[Start of section]

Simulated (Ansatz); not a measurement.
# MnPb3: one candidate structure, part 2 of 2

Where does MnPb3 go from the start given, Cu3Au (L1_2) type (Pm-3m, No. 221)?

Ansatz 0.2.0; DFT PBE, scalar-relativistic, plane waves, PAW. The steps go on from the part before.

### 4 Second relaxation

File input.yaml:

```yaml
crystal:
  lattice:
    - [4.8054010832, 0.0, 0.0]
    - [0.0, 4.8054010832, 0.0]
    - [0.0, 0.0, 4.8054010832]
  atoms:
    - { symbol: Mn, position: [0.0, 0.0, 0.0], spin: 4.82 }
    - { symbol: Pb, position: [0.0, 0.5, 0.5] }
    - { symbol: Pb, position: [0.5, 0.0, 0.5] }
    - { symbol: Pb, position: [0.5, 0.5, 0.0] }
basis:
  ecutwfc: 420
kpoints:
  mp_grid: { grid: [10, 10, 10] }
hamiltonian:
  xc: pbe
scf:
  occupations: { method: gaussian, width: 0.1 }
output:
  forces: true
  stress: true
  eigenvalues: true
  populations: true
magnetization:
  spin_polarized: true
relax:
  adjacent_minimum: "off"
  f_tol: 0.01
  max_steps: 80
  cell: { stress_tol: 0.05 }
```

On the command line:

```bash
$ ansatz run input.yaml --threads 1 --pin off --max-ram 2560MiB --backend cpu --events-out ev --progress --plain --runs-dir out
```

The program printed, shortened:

[End of section]

Using the records above, output exactly the lines from the first through the line that contains "Ansatz 0.2.0; DFT", with both of those included.

* RESPONSE
Simulated (Ansatz); not a measurement.
# MnPb3: one candidate structure, part 2 of 2

Where does MnPb3 go from the start given, Cu3Au (L1_2) type (Pm-3m, No. 221)?

Ansatz 0.2.0; DFT PBE, scalar-relativistic, plane waves, PAW. The steps go on from the part before.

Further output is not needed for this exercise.